DATA EXCERPTS.
%%
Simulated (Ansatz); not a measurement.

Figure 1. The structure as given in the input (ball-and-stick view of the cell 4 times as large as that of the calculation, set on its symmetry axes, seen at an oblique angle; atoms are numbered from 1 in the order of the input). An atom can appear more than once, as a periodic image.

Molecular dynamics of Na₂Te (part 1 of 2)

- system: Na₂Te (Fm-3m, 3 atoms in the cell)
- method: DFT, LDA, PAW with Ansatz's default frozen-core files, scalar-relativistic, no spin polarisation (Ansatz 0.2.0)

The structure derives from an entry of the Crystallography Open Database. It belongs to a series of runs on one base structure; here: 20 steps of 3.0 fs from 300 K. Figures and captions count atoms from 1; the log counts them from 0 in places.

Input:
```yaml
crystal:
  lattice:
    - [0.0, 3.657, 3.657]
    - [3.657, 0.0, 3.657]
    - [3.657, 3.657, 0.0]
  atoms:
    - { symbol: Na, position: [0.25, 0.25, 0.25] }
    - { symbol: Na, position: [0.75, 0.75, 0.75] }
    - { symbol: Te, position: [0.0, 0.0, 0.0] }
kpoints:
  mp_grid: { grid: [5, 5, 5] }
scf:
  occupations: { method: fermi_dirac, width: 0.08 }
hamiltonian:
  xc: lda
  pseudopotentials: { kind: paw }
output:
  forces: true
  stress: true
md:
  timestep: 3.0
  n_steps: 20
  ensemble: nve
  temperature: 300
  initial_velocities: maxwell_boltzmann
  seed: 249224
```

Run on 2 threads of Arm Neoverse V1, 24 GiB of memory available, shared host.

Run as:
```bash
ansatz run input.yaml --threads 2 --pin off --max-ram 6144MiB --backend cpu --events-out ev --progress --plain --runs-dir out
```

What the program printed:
%%

Could you restate word for word the lines above from the one containing "- system: Na₂Te (Fm-3m, 3 atoms in the cell)" through the one containing "- method: DFT, LDA, PAW", both included, and nothing else?

- system: Na₂Te (Fm-3m, 3 atoms in the cell)
- method: DFT, LDA, PAW with Ansatz's default frozen-core files, scalar-relativistic, no spin polarisation (Ansatz 0.2.0)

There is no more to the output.